======
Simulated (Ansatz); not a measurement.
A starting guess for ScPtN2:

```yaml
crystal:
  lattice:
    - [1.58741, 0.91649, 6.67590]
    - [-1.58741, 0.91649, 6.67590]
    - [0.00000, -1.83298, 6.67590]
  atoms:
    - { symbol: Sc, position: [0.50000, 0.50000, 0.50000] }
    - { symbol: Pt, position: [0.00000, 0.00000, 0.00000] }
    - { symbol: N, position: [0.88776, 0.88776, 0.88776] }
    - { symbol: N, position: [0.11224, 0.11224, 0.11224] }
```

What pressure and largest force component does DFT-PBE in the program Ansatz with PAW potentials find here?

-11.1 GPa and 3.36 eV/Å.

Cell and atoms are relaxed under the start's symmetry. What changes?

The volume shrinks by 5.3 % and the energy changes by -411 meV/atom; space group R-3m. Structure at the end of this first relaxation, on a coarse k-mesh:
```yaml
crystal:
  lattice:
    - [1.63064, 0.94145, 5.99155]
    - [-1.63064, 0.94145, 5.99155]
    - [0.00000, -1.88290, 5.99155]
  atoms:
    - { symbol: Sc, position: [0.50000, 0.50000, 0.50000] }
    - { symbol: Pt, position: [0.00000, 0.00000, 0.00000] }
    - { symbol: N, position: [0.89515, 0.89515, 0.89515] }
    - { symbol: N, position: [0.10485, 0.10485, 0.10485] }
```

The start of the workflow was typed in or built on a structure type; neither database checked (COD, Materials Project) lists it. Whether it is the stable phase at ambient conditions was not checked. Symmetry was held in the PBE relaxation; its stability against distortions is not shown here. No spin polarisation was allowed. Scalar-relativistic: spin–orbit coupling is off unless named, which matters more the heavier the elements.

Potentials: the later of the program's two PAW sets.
======

Repeat, character for character, the lines of the material above from the line with "What pressure and" through the line with "Cell and atoms".

#### YOUR RESPONSE:
What pressure and largest force component does DFT-PBE in the program Ansatz with PAW potentials find here?

-11.1 GPa and 3.36 eV/Å.

Cell and atoms are relaxed under the start's symmetry. What changes?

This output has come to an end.